━━━━━━━━━━━━━━━━━━━━━━━━━━━━━━

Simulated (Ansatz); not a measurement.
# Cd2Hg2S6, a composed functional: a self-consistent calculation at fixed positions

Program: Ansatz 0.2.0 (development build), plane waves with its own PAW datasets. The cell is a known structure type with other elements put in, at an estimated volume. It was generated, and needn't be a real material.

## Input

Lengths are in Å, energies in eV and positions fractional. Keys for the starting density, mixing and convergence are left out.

━━━━━━━━━━━━━━━━━━━━━━━━━━━━━━

**Work item**: Restate the material word for word, but only from its first line through the line containing "# Cd2Hg2S6, a".

**Your solution**:
Simulated (Ansatz); not a measurement.
# Cd2Hg2S6, a composed functional: a self-consistent calculation at fixed positions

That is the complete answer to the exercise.